■ Brief ■
Every line below should be repeated exactly as written.

*** Opening of Supplied data ***

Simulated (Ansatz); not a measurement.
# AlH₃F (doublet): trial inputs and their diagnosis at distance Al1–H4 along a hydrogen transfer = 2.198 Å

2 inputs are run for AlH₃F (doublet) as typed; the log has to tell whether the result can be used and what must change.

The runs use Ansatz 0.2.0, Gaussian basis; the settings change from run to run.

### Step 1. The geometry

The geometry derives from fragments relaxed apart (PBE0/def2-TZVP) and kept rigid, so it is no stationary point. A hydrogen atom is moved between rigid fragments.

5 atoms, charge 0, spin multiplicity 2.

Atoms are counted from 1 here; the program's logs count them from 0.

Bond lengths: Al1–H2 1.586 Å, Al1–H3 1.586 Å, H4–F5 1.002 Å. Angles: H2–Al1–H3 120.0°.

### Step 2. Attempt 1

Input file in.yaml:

*** Close of Supplied data ***

■ Worked solution ■
Simulated (Ansatz); not a measurement.
# AlH₃F (doublet): trial inputs and their diagnosis at distance Al1–H4 along a hydrogen transfer = 2.198 Å

2 inputs are run for AlH₃F (doublet) as typed; the log has to tell whether the result can be used and what must change.

The runs use Ansatz 0.2.0, Gaussian basis; the settings change from run to run.

### Step 1. The geometry

The geometry derives from fragments relaxed apart (PBE0/def2-TZVP) and kept rigid, so it is no stationary point. A hydrogen atom is moved between rigid fragments.

5 atoms, charge 0, spin multiplicity 2.

Atoms are counted from 1 here; the program's logs count them from 0.

Bond lengths: Al1–H2 1.586 Å, Al1–H3 1.586 Å, H4–F5 1.002 Å. Angles: H2–Al1–H3 120.0°.

### Step 2. Attempt 1

Input file in.yaml:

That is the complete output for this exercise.